■ **Provided material**
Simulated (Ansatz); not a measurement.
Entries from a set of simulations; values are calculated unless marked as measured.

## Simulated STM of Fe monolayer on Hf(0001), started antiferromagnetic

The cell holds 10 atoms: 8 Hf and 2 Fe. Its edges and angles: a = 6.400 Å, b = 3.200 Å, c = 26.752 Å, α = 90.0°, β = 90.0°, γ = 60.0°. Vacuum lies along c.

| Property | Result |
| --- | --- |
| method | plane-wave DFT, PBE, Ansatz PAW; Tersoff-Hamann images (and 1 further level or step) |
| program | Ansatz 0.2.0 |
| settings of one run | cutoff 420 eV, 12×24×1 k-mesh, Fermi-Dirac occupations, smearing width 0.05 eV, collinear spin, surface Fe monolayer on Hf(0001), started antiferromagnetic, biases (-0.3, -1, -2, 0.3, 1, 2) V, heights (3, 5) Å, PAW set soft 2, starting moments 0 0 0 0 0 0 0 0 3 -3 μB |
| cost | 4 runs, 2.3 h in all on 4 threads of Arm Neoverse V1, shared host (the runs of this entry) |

■ **Work item**
Print the data in full. Match it exactly.

■ **Written solution**
Simulated (Ansatz); not a measurement.
Entries from a set of simulations; values are calculated unless marked as measured.

## Simulated STM of Fe monolayer on Hf(0001), started antiferromagnetic

The cell holds 10 atoms: 8 Hf and 2 Fe. Its edges and angles: a = 6.400 Å, b = 3.200 Å, c = 26.752 Å, α = 90.0°, β = 90.0°, γ = 60.0°. Vacuum lies along c.

| Property | Result |
| --- | --- |
| method | plane-wave DFT, PBE, Ansatz PAW; Tersoff-Hamann images (and 1 further level or step) |
| program | Ansatz 0.2.0 |
| settings of one run | cutoff 420 eV, 12×24×1 k-mesh, Fermi-Dirac occupations, smearing width 0.05 eV, collinear spin, surface Fe monolayer on Hf(0001), started antiferromagnetic, biases (-0.3, -1, -2, 0.3, 1, 2) V, heights (3, 5) Å, PAW set soft 2, starting moments 0 0 0 0 0 0 0 0 3 -3 μB |
| cost | 4 runs, 2.3 h in all on 4 threads of Arm Neoverse V1, shared host (the runs of this entry) |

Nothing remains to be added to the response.